Copy exactly the lines of the material below that run from the one containing "Computed with PHREEQC" through the one containing "SO4-2 (85 %), NaSO4- (14 %), SrSO4 (1.4 %)". Copy no other lines.

→ Available data

________________________________________

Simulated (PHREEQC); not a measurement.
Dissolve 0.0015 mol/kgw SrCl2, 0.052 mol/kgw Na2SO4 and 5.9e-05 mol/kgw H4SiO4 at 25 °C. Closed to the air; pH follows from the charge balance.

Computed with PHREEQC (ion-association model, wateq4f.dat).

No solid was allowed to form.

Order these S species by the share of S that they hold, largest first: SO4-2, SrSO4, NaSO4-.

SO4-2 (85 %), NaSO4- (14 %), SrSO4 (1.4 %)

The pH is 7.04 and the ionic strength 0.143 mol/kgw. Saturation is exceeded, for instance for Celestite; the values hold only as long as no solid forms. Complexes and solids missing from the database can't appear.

________________________________________

→ Task solution
Computed with PHREEQC (ion-association model, wateq4f.dat).

No solid was allowed to form.

Order these S species by the share of S that they hold, largest first: SO4-2, SrSO4, NaSO4-.

SO4-2 (85 %), NaSO4- (14 %), SrSO4 (1.4 %)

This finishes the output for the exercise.